What appears from the first line of the records below through the line containing "Atoms are coloured" must be reproduced verbatim.

++++ EXTRACTED DATA

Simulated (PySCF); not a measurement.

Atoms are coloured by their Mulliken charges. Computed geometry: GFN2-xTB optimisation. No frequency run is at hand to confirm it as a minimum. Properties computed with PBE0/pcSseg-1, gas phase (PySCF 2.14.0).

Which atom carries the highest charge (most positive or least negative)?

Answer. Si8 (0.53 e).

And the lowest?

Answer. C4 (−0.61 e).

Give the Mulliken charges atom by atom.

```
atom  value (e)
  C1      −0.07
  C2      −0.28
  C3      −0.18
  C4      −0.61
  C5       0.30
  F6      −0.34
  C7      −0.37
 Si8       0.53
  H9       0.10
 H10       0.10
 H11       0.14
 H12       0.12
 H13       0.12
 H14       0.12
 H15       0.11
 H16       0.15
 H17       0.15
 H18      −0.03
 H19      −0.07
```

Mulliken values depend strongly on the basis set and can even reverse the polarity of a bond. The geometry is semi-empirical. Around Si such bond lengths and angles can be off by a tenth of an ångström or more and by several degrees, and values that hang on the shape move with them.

++++++++

▶ WRITTEN ANSWER
Simulated (PySCF); not a measurement.

Atoms are coloured by their Mulliken charges. Computed geometry: GFN2-xTB optimisation. No frequency run is at hand to confirm it as a minimum. Properties computed with PBE0/pcSseg-1, gas phase (PySCF 2.14.0).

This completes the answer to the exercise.